**Work order**
Please print all of the records shown below, exactly as given.

[Excerpted records]

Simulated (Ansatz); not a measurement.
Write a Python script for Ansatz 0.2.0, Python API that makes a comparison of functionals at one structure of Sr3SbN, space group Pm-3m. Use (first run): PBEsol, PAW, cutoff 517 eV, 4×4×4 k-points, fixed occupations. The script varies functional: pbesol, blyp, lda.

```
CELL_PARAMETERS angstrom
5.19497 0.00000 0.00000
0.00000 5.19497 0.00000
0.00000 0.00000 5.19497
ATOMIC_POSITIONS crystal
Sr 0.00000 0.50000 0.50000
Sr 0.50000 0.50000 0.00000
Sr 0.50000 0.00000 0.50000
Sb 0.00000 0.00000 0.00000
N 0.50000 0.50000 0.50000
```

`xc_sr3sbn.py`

[/Excerpted records]

**Answer box**
Simulated (Ansatz); not a measurement.
Write a Python script for Ansatz 0.2.0, Python API that makes a comparison of functionals at one structure of Sr3SbN, space group Pm-3m. Use (first run): PBEsol, PAW, cutoff 517 eV, 4×4×4 k-points, fixed occupations. The script varies functional: pbesol, blyp, lda.

```
CELL_PARAMETERS angstrom
5.19497 0.00000 0.00000
0.00000 5.19497 0.00000
0.00000 0.00000 5.19497
ATOMIC_POSITIONS crystal
Sr 0.00000 0.50000 0.50000
Sr 0.50000 0.50000 0.00000
Sr 0.50000 0.00000 0.50000
Sb 0.00000 0.00000 0.00000
N 0.50000 0.50000 0.50000
```

`xc_sr3sbn.py`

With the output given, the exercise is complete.